# WORK ORDER:
Set every entry down again precisely.

# THE DATA:
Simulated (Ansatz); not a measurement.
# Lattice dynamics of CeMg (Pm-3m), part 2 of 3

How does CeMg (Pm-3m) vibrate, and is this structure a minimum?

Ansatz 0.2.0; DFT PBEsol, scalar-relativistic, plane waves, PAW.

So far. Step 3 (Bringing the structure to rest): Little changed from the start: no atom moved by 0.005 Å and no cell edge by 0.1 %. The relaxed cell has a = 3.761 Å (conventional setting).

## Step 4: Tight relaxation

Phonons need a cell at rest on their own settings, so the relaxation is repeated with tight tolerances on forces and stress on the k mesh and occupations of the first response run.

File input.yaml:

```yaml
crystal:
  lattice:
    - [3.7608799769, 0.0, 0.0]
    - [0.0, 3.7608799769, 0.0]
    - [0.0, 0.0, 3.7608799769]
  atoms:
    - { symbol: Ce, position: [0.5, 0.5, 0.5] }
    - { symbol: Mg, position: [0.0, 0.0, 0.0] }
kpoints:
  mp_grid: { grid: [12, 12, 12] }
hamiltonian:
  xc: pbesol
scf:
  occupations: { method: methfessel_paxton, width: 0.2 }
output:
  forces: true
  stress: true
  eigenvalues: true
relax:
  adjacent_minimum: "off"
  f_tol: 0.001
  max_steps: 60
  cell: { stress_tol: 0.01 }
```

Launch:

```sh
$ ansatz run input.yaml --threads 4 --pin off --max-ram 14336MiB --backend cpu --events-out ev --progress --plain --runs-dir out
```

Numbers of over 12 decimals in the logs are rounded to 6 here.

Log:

# EXERCISE RESPONSE:
Simulated (Ansatz); not a measurement.
# Lattice dynamics of CeMg (Pm-3m), part 2 of 3

How does CeMg (Pm-3m) vibrate, and is this structure a minimum?

Ansatz 0.2.0; DFT PBEsol, scalar-relativistic, plane waves, PAW.

So far. Step 3 (Bringing the structure to rest): Little changed from the start: no atom moved by 0.005 Å and no cell edge by 0.1 %. The relaxed cell has a = 3.761 Å (conventional setting).

## Step 4: Tight relaxation

Phonons need a cell at rest on their own settings, so the relaxation is repeated with tight tolerances on forces and stress on the k mesh and occupations of the first response run.

File input.yaml:

```yaml
crystal:
  lattice:
    - [3.7608799769, 0.0, 0.0]
    - [0.0, 3.7608799769, 0.0]
    - [0.0, 0.0, 3.7608799769]
  atoms:
    - { symbol: Ce, position: [0.5, 0.5, 0.5] }
    - { symbol: Mg, position: [0.0, 0.0, 0.0] }
kpoints:
  mp_grid: { grid: [12, 12, 12] }
hamiltonian:
  xc: pbesol
scf:
  occupations: { method: methfessel_paxton, width: 0.2 }
output:
  forces: true
  stress: true
  eigenvalues: true
relax:
  adjacent_minimum: "off"
  f_tol: 0.001
  max_steps: 60
  cell: { stress_tol: 0.01 }
```

Launch:

```sh
$ ansatz run input.yaml --threads 4 --pin off --max-ram 14336MiB --backend cpu --events-out ev --progress --plain --runs-dir out
```

Numbers of over 12 decimals in the logs are rounded to 6 here.

Log:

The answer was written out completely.